## Extracted data
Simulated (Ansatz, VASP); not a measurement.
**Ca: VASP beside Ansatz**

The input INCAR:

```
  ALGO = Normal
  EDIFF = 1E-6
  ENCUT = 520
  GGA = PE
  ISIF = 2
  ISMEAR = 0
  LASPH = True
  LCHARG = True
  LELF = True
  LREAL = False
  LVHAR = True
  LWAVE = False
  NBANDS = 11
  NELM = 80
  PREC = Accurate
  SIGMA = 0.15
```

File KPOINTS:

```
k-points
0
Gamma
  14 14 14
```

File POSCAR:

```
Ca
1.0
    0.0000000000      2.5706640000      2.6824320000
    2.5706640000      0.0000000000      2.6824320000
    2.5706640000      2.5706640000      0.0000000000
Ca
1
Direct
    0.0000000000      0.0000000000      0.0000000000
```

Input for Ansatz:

## Assigned task
An exact copy of all the entries is what's needed; write it out.

## Task answer
Simulated (Ansatz, VASP); not a measurement.
**Ca: VASP beside Ansatz**

The input INCAR:

```
  ALGO = Normal
  EDIFF = 1E-6
  ENCUT = 520
  GGA = PE
  ISIF = 2
  ISMEAR = 0
  LASPH = True
  LCHARG = True
  LELF = True
  LREAL = False
  LVHAR = True
  LWAVE = False
  NBANDS = 11
  NELM = 80
  PREC = Accurate
  SIGMA = 0.15
```

File KPOINTS:

```
k-points
0
Gamma
  14 14 14
```

File POSCAR:

```
Ca
1.0
    0.0000000000      2.5706640000      2.6824320000
    2.5706640000      0.0000000000      2.6824320000
    2.5706640000      2.5706640000      0.0000000000
Ca
1
Direct
    0.0000000000      0.0000000000      0.0000000000
```

Input for Ansatz:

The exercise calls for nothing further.